Study material:
◇ ◇ ◇ ◇ ◇

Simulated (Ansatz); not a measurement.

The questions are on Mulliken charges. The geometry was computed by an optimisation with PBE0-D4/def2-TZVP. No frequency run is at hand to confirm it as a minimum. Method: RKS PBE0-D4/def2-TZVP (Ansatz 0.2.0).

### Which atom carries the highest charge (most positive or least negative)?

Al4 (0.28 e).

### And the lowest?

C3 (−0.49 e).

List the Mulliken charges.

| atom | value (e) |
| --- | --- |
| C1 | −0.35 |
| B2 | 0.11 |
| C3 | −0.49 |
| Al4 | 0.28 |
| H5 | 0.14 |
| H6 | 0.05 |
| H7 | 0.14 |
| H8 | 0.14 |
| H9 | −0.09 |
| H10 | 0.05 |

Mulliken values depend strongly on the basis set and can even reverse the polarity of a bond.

◇ ◇ ◇ ◇ ◇

Brief:
Each entry is to be written out exactly as it was given.

Answer section:
Simulated (Ansatz); not a measurement.

The questions are on Mulliken charges. The geometry was computed by an optimisation with PBE0-D4/def2-TZVP. No frequency run is at hand to confirm it as a minimum. Method: RKS PBE0-D4/def2-TZVP (Ansatz 0.2.0).

### Which atom carries the highest charge (most positive or least negative)?

Al4 (0.28 e).

### And the lowest?

C3 (−0.49 e).

List the Mulliken charges.

| atom | value (e) |
| --- | --- |
| C1 | −0.35 |
| B2 | 0.11 |
| C3 | −0.49 |
| Al4 | 0.28 |
| H5 | 0.14 |
| H6 | 0.05 |
| H7 | 0.14 |
| H8 | 0.14 |
| H9 | −0.09 |
| H10 | 0.05 |

Mulliken values depend strongly on the basis set and can even reverse the polarity of a bond.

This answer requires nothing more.